:: Provided information ::
###

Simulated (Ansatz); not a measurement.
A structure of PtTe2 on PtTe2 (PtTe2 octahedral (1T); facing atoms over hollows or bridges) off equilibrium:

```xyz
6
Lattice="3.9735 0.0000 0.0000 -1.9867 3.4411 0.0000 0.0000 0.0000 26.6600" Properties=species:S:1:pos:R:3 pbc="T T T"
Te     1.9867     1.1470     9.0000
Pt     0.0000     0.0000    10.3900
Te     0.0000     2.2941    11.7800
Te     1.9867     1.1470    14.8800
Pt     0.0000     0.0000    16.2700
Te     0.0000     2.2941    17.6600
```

###

:: Activity ::
Type the data out again, exactly.

:: Written solution ::
Simulated (Ansatz); not a measurement.
A structure of PtTe2 on PtTe2 (PtTe2 octahedral (1T); facing atoms over hollows or bridges) off equilibrium:

```xyz
6
Lattice="3.9735 0.0000 0.0000 -1.9867 3.4411 0.0000 0.0000 0.0000 26.6600" Properties=species:S:1:pos:R:3 pbc="T T T"
Te     1.9867     1.1470     9.0000
Pt     0.0000     0.0000    10.3900
Te     0.0000     2.2941    11.7800
Te     1.9867     1.1470    14.8800
Pt     0.0000     0.0000    16.2700
Te     0.0000     2.2941    17.6600
```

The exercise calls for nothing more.